*REQUIREMENT*. Write out exactly what each line says, starting with the first line below and ending on the one with "0.159 | -0.0266 |".

*PROVIDED INFORMATION*.
★ ★ ★ ★ ★ ★ ★

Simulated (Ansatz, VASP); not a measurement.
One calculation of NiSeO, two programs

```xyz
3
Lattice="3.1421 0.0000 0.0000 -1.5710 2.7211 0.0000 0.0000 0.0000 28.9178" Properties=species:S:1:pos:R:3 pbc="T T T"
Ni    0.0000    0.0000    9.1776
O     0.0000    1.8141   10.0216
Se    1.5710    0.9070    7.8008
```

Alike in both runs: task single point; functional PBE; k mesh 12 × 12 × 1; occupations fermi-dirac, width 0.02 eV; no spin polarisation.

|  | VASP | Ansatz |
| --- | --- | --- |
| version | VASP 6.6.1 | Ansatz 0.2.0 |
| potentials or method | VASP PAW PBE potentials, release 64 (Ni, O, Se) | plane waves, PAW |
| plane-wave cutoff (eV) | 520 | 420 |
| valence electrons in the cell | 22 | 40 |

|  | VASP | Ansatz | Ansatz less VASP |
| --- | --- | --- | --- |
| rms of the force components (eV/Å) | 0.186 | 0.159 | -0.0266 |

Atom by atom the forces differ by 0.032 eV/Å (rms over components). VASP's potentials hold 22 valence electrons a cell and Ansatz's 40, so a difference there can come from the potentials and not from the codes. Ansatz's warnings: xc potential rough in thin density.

★ ★ ★ ★ ★ ★ ★

*WRITTEN ANSWER*.
Simulated (Ansatz, VASP); not a measurement.
One calculation of NiSeO, two programs

```xyz
3
Lattice="3.1421 0.0000 0.0000 -1.5710 2.7211 0.0000 0.0000 0.0000 28.9178" Properties=species:S:1:pos:R:3 pbc="T T T"
Ni    0.0000    0.0000    9.1776
O     0.0000    1.8141   10.0216
Se    1.5710    0.9070    7.8008
```

Alike in both runs: task single point; functional PBE; k mesh 12 × 12 × 1; occupations fermi-dirac, width 0.02 eV; no spin polarisation.

|  | VASP | Ansatz |
| --- | --- | --- |
| version | VASP 6.6.1 | Ansatz 0.2.0 |
| potentials or method | VASP PAW PBE potentials, release 64 (Ni, O, Se) | plane waves, PAW |
| plane-wave cutoff (eV) | 520 | 420 |
| valence electrons in the cell | 22 | 40 |

|  | VASP | Ansatz | Ansatz less VASP |
| --- | --- | --- | --- |
| rms of the force components (eV/Å) | 0.186 | 0.159 | -0.0266 |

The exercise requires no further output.